______

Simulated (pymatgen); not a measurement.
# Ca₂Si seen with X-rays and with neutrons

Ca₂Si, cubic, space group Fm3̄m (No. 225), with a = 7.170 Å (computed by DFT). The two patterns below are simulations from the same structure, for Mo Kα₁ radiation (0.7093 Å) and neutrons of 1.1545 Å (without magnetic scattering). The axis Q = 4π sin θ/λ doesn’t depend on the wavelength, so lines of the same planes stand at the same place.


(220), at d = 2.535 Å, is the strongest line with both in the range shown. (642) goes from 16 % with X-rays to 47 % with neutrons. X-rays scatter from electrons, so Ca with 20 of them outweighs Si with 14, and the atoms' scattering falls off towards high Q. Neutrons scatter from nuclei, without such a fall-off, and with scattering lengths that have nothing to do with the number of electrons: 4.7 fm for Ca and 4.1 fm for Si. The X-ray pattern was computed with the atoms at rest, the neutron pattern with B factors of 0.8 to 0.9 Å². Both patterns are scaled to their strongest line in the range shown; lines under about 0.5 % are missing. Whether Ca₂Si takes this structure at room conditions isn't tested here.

______

Beginning at the top of the records above, transcribe each line exactly up to and including the line that holds "Ca₂Si, cubic, space".

*WRITTEN REPLY*.
Simulated (pymatgen); not a measurement.
# Ca₂Si seen with X-rays and with neutrons

Ca₂Si, cubic, space group Fm3̄m (No. 225), with a = 7.170 Å (computed by DFT). The two patterns below are simulations from the same structure, for Mo Kα₁ radiation (0.7093 Å) and neutrons of 1.1545 Å (without magnetic scattering). The axis Q = 4π sin θ/λ doesn’t depend on the wavelength, so lines of the same planes stand at the same place.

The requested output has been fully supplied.